[Provided records Boundary: Start]

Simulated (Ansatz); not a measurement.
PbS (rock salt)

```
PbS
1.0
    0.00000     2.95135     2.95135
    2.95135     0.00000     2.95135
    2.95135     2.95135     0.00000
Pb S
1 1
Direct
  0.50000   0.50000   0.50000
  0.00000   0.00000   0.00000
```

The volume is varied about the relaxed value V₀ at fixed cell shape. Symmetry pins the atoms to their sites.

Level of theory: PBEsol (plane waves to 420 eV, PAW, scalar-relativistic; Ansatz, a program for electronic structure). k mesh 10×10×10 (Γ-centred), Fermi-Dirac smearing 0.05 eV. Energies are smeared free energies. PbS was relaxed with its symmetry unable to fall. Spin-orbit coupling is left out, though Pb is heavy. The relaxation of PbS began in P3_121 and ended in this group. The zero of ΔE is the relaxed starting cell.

[Provided records Boundary: End]

The complete listing, unchanged, is the expected answer.

**Reply:**
Simulated (Ansatz); not a measurement.
PbS (rock salt)

```
PbS
1.0
    0.00000     2.95135     2.95135
    2.95135     0.00000     2.95135
    2.95135     2.95135     0.00000
Pb S
1 1
Direct
  0.50000   0.50000   0.50000
  0.00000   0.00000   0.00000
```

The volume is varied about the relaxed value V₀ at fixed cell shape. Symmetry pins the atoms to their sites.

Level of theory: PBEsol (plane waves to 420 eV, PAW, scalar-relativistic; Ansatz, a program for electronic structure). k mesh 10×10×10 (Γ-centred), Fermi-Dirac smearing 0.05 eV. Energies are smeared free energies. PbS was relaxed with its symmetry unable to fall. Spin-orbit coupling is left out, though Pb is heavy. The relaxation of PbS began in P3_121 and ended in this group. The zero of ΔE is the relaxed starting cell.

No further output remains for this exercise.